**** Source data
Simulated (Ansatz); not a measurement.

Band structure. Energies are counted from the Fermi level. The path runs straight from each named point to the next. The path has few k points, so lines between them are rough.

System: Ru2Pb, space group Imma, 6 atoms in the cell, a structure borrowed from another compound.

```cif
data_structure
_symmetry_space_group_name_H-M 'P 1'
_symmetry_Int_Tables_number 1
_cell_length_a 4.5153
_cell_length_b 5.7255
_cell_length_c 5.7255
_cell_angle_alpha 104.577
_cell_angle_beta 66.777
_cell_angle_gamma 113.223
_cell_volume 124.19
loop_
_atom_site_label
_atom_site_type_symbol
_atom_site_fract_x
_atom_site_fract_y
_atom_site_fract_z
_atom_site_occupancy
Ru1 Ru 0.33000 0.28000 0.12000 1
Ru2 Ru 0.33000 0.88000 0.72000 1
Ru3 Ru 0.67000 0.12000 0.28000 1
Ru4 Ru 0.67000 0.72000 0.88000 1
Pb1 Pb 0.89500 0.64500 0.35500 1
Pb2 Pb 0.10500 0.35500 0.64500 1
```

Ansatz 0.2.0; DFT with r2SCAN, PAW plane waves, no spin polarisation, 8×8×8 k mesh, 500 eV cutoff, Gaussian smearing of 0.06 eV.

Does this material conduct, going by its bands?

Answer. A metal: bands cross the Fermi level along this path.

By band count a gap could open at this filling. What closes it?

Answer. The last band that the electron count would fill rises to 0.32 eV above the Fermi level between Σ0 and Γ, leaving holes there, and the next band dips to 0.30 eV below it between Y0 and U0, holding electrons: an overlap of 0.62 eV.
********

- Assignment
Lines after the one containing "Band structure. Energies" are not part of the task. Output the entries exactly from their first line through that one.

- Exercise response
Simulated (Ansatz); not a measurement.

Band structure. Energies are counted from the Fermi level. The path runs straight from each named point to the next. The path has few k points, so lines between them are rough.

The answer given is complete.